**Work task:**
Write out the data once more, exactly as it reads.

**Extracted data:**
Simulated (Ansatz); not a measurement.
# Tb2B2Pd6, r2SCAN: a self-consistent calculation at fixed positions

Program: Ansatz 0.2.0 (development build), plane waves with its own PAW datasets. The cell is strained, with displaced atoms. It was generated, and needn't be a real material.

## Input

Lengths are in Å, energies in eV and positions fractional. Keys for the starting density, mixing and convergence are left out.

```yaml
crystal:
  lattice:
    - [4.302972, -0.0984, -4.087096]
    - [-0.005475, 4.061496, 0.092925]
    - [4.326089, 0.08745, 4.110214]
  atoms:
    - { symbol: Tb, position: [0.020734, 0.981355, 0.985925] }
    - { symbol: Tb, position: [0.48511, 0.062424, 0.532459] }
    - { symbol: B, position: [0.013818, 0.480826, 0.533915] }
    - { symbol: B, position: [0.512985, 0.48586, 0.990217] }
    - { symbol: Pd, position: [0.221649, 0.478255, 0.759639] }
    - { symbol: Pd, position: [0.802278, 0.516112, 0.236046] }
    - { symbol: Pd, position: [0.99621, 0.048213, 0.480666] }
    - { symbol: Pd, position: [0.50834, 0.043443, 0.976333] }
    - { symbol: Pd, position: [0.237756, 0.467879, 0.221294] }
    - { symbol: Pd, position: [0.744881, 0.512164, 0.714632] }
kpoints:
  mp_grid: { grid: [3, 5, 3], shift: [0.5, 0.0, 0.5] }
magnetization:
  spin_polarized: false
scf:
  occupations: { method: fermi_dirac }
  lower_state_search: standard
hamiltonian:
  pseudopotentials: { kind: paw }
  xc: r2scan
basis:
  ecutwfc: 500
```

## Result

**Task output:**
Simulated (Ansatz); not a measurement.
# Tb2B2Pd6, r2SCAN: a self-consistent calculation at fixed positions

Program: Ansatz 0.2.0 (development build), plane waves with its own PAW datasets. The cell is strained, with displaced atoms. It was generated, and needn't be a real material.

## Input

Lengths are in Å, energies in eV and positions fractional. Keys for the starting density, mixing and convergence are left out.

```yaml
crystal:
  lattice:
    - [4.302972, -0.0984, -4.087096]
    - [-0.005475, 4.061496, 0.092925]
    - [4.326089, 0.08745, 4.110214]
  atoms:
    - { symbol: Tb, position: [0.020734, 0.981355, 0.985925] }
    - { symbol: Tb, position: [0.48511, 0.062424, 0.532459] }
    - { symbol: B, position: [0.013818, 0.480826, 0.533915] }
    - { symbol: B, position: [0.512985, 0.48586, 0.990217] }
    - { symbol: Pd, position: [0.221649, 0.478255, 0.759639] }
    - { symbol: Pd, position: [0.802278, 0.516112, 0.236046] }
    - { symbol: Pd, position: [0.99621, 0.048213, 0.480666] }
    - { symbol: Pd, position: [0.50834, 0.043443, 0.976333] }
    - { symbol: Pd, position: [0.237756, 0.467879, 0.221294] }
    - { symbol: Pd, position: [0.744881, 0.512164, 0.714632] }
kpoints:
  mp_grid: { grid: [3, 5, 3], shift: [0.5, 0.0, 0.5] }
magnetization:
  spin_polarized: false
scf:
  occupations: { method: fermi_dirac }
  lower_state_search: standard
hamiltonian:
  pseudopotentials: { kind: paw }
  xc: r2scan
basis:
  ecutwfc: 500
```

## Result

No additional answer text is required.